■ **Information supplied**:
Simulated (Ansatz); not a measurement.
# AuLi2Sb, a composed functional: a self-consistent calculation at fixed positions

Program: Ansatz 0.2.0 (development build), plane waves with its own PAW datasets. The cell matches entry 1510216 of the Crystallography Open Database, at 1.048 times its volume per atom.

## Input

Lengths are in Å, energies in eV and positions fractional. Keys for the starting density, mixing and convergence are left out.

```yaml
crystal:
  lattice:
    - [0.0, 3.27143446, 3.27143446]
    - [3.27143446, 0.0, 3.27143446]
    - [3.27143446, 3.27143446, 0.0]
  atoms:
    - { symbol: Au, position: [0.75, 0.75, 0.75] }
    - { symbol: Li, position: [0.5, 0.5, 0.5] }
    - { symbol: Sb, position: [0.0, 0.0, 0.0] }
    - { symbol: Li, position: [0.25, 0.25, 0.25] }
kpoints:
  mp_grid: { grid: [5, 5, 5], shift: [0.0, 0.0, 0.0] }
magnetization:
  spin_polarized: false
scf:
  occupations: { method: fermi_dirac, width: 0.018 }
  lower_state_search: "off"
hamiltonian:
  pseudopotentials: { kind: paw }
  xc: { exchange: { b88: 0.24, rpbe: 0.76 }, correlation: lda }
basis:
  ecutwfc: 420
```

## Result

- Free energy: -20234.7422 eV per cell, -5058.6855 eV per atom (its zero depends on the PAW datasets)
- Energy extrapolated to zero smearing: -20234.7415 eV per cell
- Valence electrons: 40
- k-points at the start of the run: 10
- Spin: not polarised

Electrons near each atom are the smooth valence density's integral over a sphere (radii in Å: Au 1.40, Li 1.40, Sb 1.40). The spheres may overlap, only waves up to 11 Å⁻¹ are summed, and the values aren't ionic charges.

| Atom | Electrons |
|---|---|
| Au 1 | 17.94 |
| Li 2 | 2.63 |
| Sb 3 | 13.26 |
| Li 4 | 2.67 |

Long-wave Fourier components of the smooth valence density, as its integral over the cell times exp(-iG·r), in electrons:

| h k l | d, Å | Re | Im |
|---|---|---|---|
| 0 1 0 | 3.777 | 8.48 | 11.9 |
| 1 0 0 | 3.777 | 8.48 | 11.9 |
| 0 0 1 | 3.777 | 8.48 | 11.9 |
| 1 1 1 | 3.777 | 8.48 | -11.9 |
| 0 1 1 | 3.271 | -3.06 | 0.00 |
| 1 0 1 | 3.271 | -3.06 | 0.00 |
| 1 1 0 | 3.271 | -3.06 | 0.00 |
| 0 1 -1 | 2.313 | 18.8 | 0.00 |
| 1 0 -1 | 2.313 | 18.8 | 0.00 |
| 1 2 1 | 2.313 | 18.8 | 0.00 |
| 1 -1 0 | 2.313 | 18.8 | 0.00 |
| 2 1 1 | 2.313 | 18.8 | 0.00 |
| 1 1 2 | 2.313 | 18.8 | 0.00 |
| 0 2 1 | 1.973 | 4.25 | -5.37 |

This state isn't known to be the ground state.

■ **Requirement**: Your output should be the listing's lines, exact and complete, from its first line to the line that contains "- Spin: not polarised", inclusive.

■ **Your response**:
Simulated (Ansatz); not a measurement.
# AuLi2Sb, a composed functional: a self-consistent calculation at fixed positions

Program: Ansatz 0.2.0 (development build), plane waves with its own PAW datasets. The cell matches entry 1510216 of the Crystallography Open Database, at 1.048 times its volume per atom.

## Input

Lengths are in Å, energies in eV and positions fractional. Keys for the starting density, mixing and convergence are left out.

```yaml
crystal:
  lattice:
    - [0.0, 3.27143446, 3.27143446]
    - [3.27143446, 0.0, 3.27143446]
    - [3.27143446, 3.27143446, 0.0]
  atoms:
    - { symbol: Au, position: [0.75, 0.75, 0.75] }
    - { symbol: Li, position: [0.5, 0.5, 0.5] }
    - { symbol: Sb, position: [0.0, 0.0, 0.0] }
    - { symbol: Li, position: [0.25, 0.25, 0.25] }
kpoints:
  mp_grid: { grid: [5, 5, 5], shift: [0.0, 0.0, 0.0] }
magnetization:
  spin_polarized: false
scf:
  occupations: { method: fermi_dirac, width: 0.018 }
  lower_state_search: "off"
hamiltonian:
  pseudopotentials: { kind: paw }
  xc: { exchange: { b88: 0.24, rpbe: 0.76 }, correlation: lda }
basis:
  ecutwfc: 420
```

## Result

- Free energy: -20234.7422 eV per cell, -5058.6855 eV per atom (its zero depends on the PAW datasets)
- Energy extrapolated to zero smearing: -20234.7415 eV per cell
- Valence electrons: 40
- k-points at the start of the run: 10
- Spin: not polarised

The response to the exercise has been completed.